> ASSIGNMENT
The answer should consist solely of the lines from the first one below through the line containing "Main program and", copied exactly.

> RECORDS SUPPLIED
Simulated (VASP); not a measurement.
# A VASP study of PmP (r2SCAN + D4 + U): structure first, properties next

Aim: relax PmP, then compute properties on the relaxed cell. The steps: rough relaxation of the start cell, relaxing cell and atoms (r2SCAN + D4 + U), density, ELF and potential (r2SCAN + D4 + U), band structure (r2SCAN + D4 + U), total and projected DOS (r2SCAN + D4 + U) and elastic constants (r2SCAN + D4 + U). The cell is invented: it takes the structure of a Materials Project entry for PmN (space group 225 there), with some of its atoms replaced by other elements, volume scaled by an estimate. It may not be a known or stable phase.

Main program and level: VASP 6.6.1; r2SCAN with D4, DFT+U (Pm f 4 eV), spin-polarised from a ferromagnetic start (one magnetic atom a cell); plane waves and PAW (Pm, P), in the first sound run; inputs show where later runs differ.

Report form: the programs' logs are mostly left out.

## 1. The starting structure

> ANSWER SPACE
Simulated (VASP); not a measurement.
# A VASP study of PmP (r2SCAN + D4 + U): structure first, properties next

Aim: relax PmP, then compute properties on the relaxed cell. The steps: rough relaxation of the start cell, relaxing cell and atoms (r2SCAN + D4 + U), density, ELF and potential (r2SCAN + D4 + U), band structure (r2SCAN + D4 + U), total and projected DOS (r2SCAN + D4 + U) and elastic constants (r2SCAN + D4 + U). The cell is invented: it takes the structure of a Materials Project entry for PmN (space group 225 there), with some of its atoms replaced by other elements, volume scaled by an estimate. It may not be a known or stable phase.

Main program and level: VASP 6.6.1; r2SCAN with D4, DFT+U (Pm f 4 eV), spin-polarised from a ferromagnetic start (one magnetic atom a cell); plane waves and PAW (Pm, P), in the first sound run; inputs show where later runs differ.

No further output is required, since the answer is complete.